> LISTED RECORDS
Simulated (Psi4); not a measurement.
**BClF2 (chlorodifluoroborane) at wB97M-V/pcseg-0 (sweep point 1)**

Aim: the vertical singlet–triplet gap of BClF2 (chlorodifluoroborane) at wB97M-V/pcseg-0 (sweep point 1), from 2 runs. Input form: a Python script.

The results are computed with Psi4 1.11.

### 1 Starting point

> WORK REQUEST
Reproduce each entry in the listing character for character.

> ANSWER SPACE
Simulated (Psi4); not a measurement.
**BClF2 (chlorodifluoroborane) at wB97M-V/pcseg-0 (sweep point 1)**

Aim: the vertical singlet–triplet gap of BClF2 (chlorodifluoroborane) at wB97M-V/pcseg-0 (sweep point 1), from 2 runs. Input form: a Python script.

The results are computed with Psi4 1.11.

### 1 Starting point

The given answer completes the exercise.